Data shown:
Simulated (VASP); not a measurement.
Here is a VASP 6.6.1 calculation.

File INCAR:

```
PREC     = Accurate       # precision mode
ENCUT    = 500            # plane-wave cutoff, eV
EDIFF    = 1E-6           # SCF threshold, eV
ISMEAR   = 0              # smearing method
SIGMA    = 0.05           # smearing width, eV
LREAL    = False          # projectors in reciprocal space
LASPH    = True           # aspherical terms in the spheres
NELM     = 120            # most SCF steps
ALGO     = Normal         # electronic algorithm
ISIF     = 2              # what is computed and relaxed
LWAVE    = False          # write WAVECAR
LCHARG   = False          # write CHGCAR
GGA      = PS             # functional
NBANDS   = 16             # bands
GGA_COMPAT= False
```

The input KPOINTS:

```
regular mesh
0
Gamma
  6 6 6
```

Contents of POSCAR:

Requirement: Write down all the entries again without a single difference.

Expected answer:
Simulated (VASP); not a measurement.
Here is a VASP 6.6.1 calculation.

File INCAR:

```
PREC     = Accurate       # precision mode
ENCUT    = 500            # plane-wave cutoff, eV
EDIFF    = 1E-6           # SCF threshold, eV
ISMEAR   = 0              # smearing method
SIGMA    = 0.05           # smearing width, eV
LREAL    = False          # projectors in reciprocal space
LASPH    = True           # aspherical terms in the spheres
NELM     = 120            # most SCF steps
ALGO     = Normal         # electronic algorithm
ISIF     = 2              # what is computed and relaxed
LWAVE    = False          # write WAVECAR
LCHARG   = False          # write CHGCAR
GGA      = PS             # functional
NBANDS   = 16             # bands
GGA_COMPAT= False
```

The input KPOINTS:

```
regular mesh
0
Gamma
  6 6 6
```

Contents of POSCAR:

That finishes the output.